▸ Dataset excerpts
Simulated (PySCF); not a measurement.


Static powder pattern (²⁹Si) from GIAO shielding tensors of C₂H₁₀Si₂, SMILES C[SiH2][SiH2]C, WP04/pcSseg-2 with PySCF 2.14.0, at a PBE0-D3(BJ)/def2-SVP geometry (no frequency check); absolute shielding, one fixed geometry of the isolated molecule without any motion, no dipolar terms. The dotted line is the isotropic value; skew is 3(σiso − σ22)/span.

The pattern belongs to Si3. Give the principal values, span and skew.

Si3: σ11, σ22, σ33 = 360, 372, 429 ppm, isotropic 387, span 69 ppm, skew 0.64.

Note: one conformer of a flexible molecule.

▸ Work request
Taking the entries from their first line through the line with "Si3: σ11, σ22, σ33", inclusive, restate each line word for word and give nothing else.

▸ Task response
Simulated (PySCF); not a measurement.


Static powder pattern (²⁹Si) from GIAO shielding tensors of C₂H₁₀Si₂, SMILES C[SiH2][SiH2]C, WP04/pcSseg-2 with PySCF 2.14.0, at a PBE0-D3(BJ)/def2-SVP geometry (no frequency check); absolute shielding, one fixed geometry of the isolated molecule without any motion, no dipolar terms. The dotted line is the isotropic value; skew is 3(σiso − σ22)/span.

The pattern belongs to Si3. Give the principal values, span and skew.

Si3: σ11, σ22, σ33 = 360, 372, 429 ppm, isotropic 387, span 69 ppm, skew 0.64.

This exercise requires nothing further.